_Work request_
Return the entries in full, exactly as written.

_Stored data_
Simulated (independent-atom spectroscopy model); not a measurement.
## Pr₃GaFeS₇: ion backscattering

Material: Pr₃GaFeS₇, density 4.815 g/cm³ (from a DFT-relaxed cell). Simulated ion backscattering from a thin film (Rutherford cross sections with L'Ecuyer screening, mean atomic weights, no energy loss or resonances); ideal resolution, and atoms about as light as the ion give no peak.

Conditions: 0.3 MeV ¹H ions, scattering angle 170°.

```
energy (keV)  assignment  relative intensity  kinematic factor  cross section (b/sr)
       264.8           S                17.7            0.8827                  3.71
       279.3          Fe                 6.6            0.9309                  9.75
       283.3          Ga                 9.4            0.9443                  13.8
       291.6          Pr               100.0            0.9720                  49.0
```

_Answer space_
Simulated (independent-atom spectroscopy model); not a measurement.
## Pr₃GaFeS₇: ion backscattering

Material: Pr₃GaFeS₇, density 4.815 g/cm³ (from a DFT-relaxed cell). Simulated ion backscattering from a thin film (Rutherford cross sections with L'Ecuyer screening, mean atomic weights, no energy loss or resonances); ideal resolution, and atoms about as light as the ion give no peak.

Conditions: 0.3 MeV ¹H ions, scattering angle 170°.

```
energy (keV)  assignment  relative intensity  kinematic factor  cross section (b/sr)
       264.8           S                17.7            0.8827                  3.71
       279.3          Fe                 6.6            0.9309                  9.75
       283.3          Ga                 9.4            0.9443                  13.8
       291.6          Pr               100.0            0.9720                  49.0
```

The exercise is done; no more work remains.